__Activity__. Please give again, word for word, the lines that lie between the start of the listing below and the line with "Q: How thick are slab and vacuum?", both included.

__Records provided__.
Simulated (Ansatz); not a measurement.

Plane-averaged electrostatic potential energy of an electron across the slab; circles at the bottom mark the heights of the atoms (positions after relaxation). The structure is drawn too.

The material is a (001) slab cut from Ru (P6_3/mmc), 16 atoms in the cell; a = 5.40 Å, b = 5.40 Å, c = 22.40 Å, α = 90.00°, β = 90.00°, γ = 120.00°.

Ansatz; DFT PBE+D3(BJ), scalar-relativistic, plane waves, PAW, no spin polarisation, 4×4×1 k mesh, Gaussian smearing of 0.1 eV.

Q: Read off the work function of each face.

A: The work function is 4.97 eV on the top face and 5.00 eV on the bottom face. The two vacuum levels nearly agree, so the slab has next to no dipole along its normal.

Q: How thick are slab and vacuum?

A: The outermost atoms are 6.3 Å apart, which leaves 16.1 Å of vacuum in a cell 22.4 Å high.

__Exercise result__.
Simulated (Ansatz); not a measurement.

Plane-averaged electrostatic potential energy of an electron across the slab; circles at the bottom mark the heights of the atoms (positions after relaxation). The structure is drawn too.

The material is a (001) slab cut from Ru (P6_3/mmc), 16 atoms in the cell; a = 5.40 Å, b = 5.40 Å, c = 22.40 Å, α = 90.00°, β = 90.00°, γ = 120.00°.

Ansatz; DFT PBE+D3(BJ), scalar-relativistic, plane waves, PAW, no spin polarisation, 4×4×1 k mesh, Gaussian smearing of 0.1 eV.

Q: Read off the work function of each face.

A: The work function is 4.97 eV on the top face and 5.00 eV on the bottom face. The two vacuum levels nearly agree, so the slab has next to no dipole along its normal.

Q: How thick are slab and vacuum?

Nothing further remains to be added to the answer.